● Material provided:
Content starts

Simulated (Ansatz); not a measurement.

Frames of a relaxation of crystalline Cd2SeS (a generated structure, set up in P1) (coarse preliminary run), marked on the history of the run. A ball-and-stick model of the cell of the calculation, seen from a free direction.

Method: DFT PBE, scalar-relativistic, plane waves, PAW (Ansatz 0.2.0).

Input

Content ends

● Action item: An exact copy of all the material is what is needed.

● Problem solution:
Simulated (Ansatz); not a measurement.

Frames of a relaxation of crystalline Cd2SeS (a generated structure, set up in P1) (coarse preliminary run), marked on the history of the run. A ball-and-stick model of the cell of the calculation, seen from a free direction.

Method: DFT PBE, scalar-relativistic, plane waves, PAW (Ansatz 0.2.0).

Input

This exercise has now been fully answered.